Each line of the data must be copied exactly.

• [Data shown]
==============================
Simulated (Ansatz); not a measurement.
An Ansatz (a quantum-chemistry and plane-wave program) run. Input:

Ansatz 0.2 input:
==============================

• [Written reply]
Simulated (Ansatz); not a measurement.
An Ansatz (a quantum-chemistry and plane-wave program) run. Input:

Ansatz 0.2 input:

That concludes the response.